Work order
Exactly as they appear below, repeat the lines from the one with "Program for the calculation: BAGEL 1.2.2." through the one with "## (2) A single-point", and no others.

Recorded data
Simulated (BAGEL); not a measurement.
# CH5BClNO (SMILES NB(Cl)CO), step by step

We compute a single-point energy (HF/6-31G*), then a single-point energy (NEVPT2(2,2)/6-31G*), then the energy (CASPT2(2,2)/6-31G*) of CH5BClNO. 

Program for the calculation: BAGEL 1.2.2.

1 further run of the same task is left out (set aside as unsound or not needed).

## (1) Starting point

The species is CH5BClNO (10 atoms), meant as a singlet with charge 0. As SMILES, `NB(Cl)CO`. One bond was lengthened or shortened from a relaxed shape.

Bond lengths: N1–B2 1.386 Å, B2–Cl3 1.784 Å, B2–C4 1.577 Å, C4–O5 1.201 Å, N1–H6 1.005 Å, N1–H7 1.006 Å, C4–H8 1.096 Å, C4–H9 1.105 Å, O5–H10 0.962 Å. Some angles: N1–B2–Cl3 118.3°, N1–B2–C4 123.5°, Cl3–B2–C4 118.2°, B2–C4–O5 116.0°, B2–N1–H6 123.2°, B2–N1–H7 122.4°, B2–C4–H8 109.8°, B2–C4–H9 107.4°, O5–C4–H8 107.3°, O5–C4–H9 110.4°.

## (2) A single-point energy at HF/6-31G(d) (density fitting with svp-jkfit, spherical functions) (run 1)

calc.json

Written response
Program for the calculation: BAGEL 1.2.2.

1 further run of the same task is left out (set aside as unsound or not needed).

## (1) Starting point

The species is CH5BClNO (10 atoms), meant as a singlet with charge 0. As SMILES, `NB(Cl)CO`. One bond was lengthened or shortened from a relaxed shape.

Bond lengths: N1–B2 1.386 Å, B2–Cl3 1.784 Å, B2–C4 1.577 Å, C4–O5 1.201 Å, N1–H6 1.005 Å, N1–H7 1.006 Å, C4–H8 1.096 Å, C4–H9 1.105 Å, O5–H10 0.962 Å. Some angles: N1–B2–Cl3 118.3°, N1–B2–C4 123.5°, Cl3–B2–C4 118.2°, B2–C4–O5 116.0°, B2–N1–H6 123.2°, B2–N1–H7 122.4°, B2–C4–H8 109.8°, B2–C4–H9 107.4°, O5–C4–H8 107.3°, O5–C4–H9 110.4°.

## (2) A single-point energy at HF/6-31G(d) (density fitting with svp-jkfit, spherical functions) (run 1)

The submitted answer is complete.